▸ **Supplied data**
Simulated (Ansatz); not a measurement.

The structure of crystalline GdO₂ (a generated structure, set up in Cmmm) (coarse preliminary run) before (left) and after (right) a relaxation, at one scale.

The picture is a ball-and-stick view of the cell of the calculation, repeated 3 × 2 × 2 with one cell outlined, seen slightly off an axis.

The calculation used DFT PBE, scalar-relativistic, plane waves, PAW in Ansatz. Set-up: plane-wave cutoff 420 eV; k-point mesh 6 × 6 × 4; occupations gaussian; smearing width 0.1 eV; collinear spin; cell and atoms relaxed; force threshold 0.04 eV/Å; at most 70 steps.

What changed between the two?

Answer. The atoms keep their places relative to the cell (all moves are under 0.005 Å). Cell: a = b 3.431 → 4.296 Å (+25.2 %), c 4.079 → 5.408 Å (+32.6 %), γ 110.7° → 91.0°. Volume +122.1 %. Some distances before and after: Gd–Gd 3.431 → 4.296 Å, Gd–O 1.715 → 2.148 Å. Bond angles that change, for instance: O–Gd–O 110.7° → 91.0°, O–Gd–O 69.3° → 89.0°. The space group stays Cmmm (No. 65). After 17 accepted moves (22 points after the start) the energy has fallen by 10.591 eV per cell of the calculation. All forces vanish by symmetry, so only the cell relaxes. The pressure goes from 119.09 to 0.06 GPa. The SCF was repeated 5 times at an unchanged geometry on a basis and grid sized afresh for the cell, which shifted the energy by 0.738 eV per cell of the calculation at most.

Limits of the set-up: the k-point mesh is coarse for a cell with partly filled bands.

▸ **Work request**
From the records above, extract exactly and only the lines that begin at the line with "What changed between the two?" and stop after the line with "Answer. The atoms".

▸ **Response**
What changed between the two?

Answer. The atoms keep their places relative to the cell (all moves are under 0.005 Å). Cell: a = b 3.431 → 4.296 Å (+25.2 %), c 4.079 → 5.408 Å (+32.6 %), γ 110.7° → 91.0°. Volume +122.1 %. Some distances before and after: Gd–Gd 3.431 → 4.296 Å, Gd–O 1.715 → 2.148 Å. Bond angles that change, for instance: O–Gd–O 110.7° → 91.0°, O–Gd–O 69.3° → 89.0°. The space group stays Cmmm (No. 65). After 17 accepted moves (22 points after the start) the energy has fallen by 10.591 eV per cell of the calculation. All forces vanish by symmetry, so only the cell relaxes. The pressure goes from 119.09 to 0.06 GPa. The SCF was repeated 5 times at an unchanged geometry on a basis and grid sized afresh for the cell, which shifted the energy by 0.738 eV per cell of the calculation at most.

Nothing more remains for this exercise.